REQUIRED ACTION
Copy the lines exactly. Begin at the first line of the data and stop after the line with "Left: the surroundings".

EXTRACTED RECORDS

● ● ● ● ● ● ●

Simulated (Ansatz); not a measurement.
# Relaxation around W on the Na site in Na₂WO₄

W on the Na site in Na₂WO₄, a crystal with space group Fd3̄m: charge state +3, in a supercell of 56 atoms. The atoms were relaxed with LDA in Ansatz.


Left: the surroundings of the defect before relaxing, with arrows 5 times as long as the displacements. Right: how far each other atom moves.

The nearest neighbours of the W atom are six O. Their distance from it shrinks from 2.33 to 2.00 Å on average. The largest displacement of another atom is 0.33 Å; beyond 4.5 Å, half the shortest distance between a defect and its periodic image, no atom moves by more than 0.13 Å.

● ● ● ● ● ● ●

SOLUTION
Simulated (Ansatz); not a measurement.
# Relaxation around W on the Na site in Na₂WO₄

W on the Na site in Na₂WO₄, a crystal with space group Fd3̄m: charge state +3, in a supercell of 56 atoms. The atoms were relaxed with LDA in Ansatz.


Left: the surroundings of the defect before relaxing, with arrows 5 times as long as the displacements. Right: how far each other atom moves.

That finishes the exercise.